※ ※ ※

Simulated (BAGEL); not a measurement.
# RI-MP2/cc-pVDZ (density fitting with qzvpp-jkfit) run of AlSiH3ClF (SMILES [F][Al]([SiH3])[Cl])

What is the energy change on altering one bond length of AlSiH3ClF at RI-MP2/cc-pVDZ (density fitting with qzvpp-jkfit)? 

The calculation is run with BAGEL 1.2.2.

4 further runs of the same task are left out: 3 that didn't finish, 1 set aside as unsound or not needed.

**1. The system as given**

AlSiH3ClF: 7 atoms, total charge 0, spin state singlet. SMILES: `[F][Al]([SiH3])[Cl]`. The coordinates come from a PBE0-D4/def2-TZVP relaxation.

※ ※ ※

■ ASSIGNMENT: Retype the listing above in full, exactly as it stands.

■ TASK OUTPUT:
Simulated (BAGEL); not a measurement.
# RI-MP2/cc-pVDZ (density fitting with qzvpp-jkfit) run of AlSiH3ClF (SMILES [F][Al]([SiH3])[Cl])

What is the energy change on altering one bond length of AlSiH3ClF at RI-MP2/cc-pVDZ (density fitting with qzvpp-jkfit)? 

The calculation is run with BAGEL 1.2.2.

4 further runs of the same task are left out: 3 that didn't finish, 1 set aside as unsound or not needed.

**1. The system as given**

AlSiH3ClF: 7 atoms, total charge 0, spin state singlet. SMILES: `[F][Al]([SiH3])[Cl]`. The coordinates come from a PBE0-D4/def2-TZVP relaxation.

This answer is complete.